Assigned task
Word for word, restate the lines of the material below from its first line through the one containing "[Logs are printed". Omit the rest.

Input data
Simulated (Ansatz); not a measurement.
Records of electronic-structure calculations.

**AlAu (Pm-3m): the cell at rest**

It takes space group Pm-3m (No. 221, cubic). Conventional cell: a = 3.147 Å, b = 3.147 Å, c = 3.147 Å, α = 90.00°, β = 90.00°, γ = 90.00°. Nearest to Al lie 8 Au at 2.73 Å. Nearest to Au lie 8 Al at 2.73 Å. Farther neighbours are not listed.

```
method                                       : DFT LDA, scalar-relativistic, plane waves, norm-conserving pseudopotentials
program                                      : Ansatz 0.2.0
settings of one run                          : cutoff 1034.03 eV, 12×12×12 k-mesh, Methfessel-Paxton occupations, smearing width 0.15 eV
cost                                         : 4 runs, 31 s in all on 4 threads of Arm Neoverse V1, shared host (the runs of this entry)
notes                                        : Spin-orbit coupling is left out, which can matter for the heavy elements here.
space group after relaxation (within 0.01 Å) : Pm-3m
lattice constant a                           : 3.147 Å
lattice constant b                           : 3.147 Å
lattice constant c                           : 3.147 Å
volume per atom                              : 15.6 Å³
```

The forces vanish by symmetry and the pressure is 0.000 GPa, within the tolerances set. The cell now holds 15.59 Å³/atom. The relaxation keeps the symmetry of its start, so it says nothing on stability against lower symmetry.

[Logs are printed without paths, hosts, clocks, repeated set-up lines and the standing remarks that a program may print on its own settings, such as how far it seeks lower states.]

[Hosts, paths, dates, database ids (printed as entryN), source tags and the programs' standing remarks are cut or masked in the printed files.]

Worked solution
Simulated (Ansatz); not a measurement.
Records of electronic-structure calculations.

**AlAu (Pm-3m): the cell at rest**

It takes space group Pm-3m (No. 221, cubic). Conventional cell: a = 3.147 Å, b = 3.147 Å, c = 3.147 Å, α = 90.00°, β = 90.00°, γ = 90.00°. Nearest to Al lie 8 Au at 2.73 Å. Nearest to Au lie 8 Al at 2.73 Å. Farther neighbours are not listed.

```
method                                       : DFT LDA, scalar-relativistic, plane waves, norm-conserving pseudopotentials
program                                      : Ansatz 0.2.0
settings of one run                          : cutoff 1034.03 eV, 12×12×12 k-mesh, Methfessel-Paxton occupations, smearing width 0.15 eV
cost                                         : 4 runs, 31 s in all on 4 threads of Arm Neoverse V1, shared host (the runs of this entry)
notes                                        : Spin-orbit coupling is left out, which can matter for the heavy elements here.
space group after relaxation (within 0.01 Å) : Pm-3m
lattice constant a                           : 3.147 Å
lattice constant b                           : 3.147 Å
lattice constant c                           : 3.147 Å
volume per atom                              : 15.6 Å³
```

The forces vanish by symmetry and the pressure is 0.000 GPa, within the tolerances set. The cell now holds 15.59 Å³/atom. The relaxation keeps the symmetry of its start, so it says nothing on stability against lower symmetry.

[Logs are printed without paths, hosts, clocks, repeated set-up lines and the standing remarks that a program may print on its own settings, such as how far it seeks lower states.]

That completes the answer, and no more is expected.